▶ **EXERCISE**:
Extract exactly those lines that lie between the start of the material and the line with "Base system: Ta", including both boundary lines and no others.

─── PROVIDED DATA ───
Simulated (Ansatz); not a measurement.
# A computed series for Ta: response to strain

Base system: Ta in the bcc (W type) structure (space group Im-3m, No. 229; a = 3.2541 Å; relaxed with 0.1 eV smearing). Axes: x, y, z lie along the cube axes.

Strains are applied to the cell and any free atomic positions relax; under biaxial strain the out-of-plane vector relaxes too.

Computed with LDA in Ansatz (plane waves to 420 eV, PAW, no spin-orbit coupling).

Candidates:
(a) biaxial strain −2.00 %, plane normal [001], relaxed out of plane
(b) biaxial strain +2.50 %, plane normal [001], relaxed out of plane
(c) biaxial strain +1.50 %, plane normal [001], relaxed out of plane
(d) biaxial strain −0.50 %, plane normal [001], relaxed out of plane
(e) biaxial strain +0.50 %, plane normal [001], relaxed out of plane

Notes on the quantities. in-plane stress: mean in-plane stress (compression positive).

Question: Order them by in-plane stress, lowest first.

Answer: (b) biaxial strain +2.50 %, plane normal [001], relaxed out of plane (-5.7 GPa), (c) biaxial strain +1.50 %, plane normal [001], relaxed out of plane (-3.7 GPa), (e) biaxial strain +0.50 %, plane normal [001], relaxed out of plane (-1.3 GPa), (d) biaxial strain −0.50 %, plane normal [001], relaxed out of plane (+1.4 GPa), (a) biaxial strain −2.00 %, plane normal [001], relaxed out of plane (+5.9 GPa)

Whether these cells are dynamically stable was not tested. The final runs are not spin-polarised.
───

▶ **EXERCISE SOLUTION**:
Simulated (Ansatz); not a measurement.
# A computed series for Ta: response to strain

Base system: Ta in the bcc (W type) structure (space group Im-3m, No. 229; a = 3.2541 Å; relaxed with 0.1 eV smearing). Axes: x, y, z lie along the cube axes.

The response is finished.